== Raw data ==
------------------------------------------------

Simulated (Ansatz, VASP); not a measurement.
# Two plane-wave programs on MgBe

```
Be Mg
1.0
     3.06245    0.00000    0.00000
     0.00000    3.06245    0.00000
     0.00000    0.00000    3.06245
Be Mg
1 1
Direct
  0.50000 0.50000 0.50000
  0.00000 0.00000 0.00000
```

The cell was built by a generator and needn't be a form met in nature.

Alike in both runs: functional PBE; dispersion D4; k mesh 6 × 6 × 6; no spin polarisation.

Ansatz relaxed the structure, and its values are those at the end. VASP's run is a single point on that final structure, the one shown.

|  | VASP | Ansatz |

------------------------------------------------

== Assigned task ==
A verbatim copy of every entry is needed.

== Response box ==
Simulated (Ansatz, VASP); not a measurement.
# Two plane-wave programs on MgBe

```
Be Mg
1.0
     3.06245    0.00000    0.00000
     0.00000    3.06245    0.00000
     0.00000    0.00000    3.06245
Be Mg
1 1
Direct
  0.50000 0.50000 0.50000
  0.00000 0.00000 0.00000
```

The cell was built by a generator and needn't be a form met in nature.

Alike in both runs: functional PBE; dispersion D4; k mesh 6 × 6 × 6; no spin polarisation.

Ansatz relaxed the structure, and its values are those at the end. VASP's run is a single point on that final structure, the one shown.

|  | VASP | Ansatz |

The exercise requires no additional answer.